**Excerpted data**
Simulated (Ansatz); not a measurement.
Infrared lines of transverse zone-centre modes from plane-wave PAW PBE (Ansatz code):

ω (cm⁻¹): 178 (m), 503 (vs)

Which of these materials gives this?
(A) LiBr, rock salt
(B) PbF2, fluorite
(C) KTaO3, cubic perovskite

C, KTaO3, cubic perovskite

**Activity**
Without omitting anything, output the entries exactly.

**Exercise result**
Simulated (Ansatz); not a measurement.
Infrared lines of transverse zone-centre modes from plane-wave PAW PBE (Ansatz code):

ω (cm⁻¹): 178 (m), 503 (vs)

Which of these materials gives this?
(A) LiBr, rock salt
(B) PbF2, fluorite
(C) KTaO3, cubic perovskite

C, KTaO3, cubic perovskite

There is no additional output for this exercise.